- Assigned task
Output the data word for word. Begin at its first line and end at the line with "## (1) The cell of the first run".

- Supplied records
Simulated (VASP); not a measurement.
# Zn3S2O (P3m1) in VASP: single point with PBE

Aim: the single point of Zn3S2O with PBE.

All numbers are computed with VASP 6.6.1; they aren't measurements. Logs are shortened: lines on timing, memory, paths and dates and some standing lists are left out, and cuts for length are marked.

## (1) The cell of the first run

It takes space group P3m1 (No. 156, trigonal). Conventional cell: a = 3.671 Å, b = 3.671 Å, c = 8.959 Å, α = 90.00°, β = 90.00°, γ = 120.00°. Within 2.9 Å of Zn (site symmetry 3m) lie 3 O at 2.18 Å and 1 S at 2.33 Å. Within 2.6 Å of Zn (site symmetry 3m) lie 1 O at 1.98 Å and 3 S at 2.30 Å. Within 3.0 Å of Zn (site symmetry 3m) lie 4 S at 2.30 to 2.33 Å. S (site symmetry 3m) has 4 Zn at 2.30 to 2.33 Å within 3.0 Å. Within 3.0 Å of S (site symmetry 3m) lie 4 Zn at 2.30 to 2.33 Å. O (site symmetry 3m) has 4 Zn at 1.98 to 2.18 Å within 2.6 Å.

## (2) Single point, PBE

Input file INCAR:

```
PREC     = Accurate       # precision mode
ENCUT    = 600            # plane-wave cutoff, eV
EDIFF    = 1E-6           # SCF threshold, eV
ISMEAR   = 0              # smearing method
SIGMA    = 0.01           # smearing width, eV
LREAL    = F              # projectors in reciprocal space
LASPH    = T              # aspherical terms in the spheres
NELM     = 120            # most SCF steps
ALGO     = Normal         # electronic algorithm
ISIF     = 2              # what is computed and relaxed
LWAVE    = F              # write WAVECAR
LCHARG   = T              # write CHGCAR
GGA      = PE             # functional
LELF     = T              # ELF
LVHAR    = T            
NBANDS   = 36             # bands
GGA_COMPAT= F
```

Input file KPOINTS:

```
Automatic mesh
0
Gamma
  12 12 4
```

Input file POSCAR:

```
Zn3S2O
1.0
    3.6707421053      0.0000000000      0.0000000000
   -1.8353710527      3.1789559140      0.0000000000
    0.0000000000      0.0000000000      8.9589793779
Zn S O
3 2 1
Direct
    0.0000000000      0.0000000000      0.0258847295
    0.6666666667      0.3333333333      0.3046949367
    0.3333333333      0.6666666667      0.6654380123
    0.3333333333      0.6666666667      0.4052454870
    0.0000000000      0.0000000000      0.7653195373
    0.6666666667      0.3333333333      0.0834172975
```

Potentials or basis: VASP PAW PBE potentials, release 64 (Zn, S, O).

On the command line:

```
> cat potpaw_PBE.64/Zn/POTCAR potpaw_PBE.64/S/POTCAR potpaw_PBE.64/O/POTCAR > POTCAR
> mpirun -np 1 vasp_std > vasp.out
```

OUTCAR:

- Response
Simulated (VASP); not a measurement.
# Zn3S2O (P3m1) in VASP: single point with PBE

Aim: the single point of Zn3S2O with PBE.

All numbers are computed with VASP 6.6.1; they aren't measurements. Logs are shortened: lines on timing, memory, paths and dates and some standing lists are left out, and cuts for length are marked.

## (1) The cell of the first run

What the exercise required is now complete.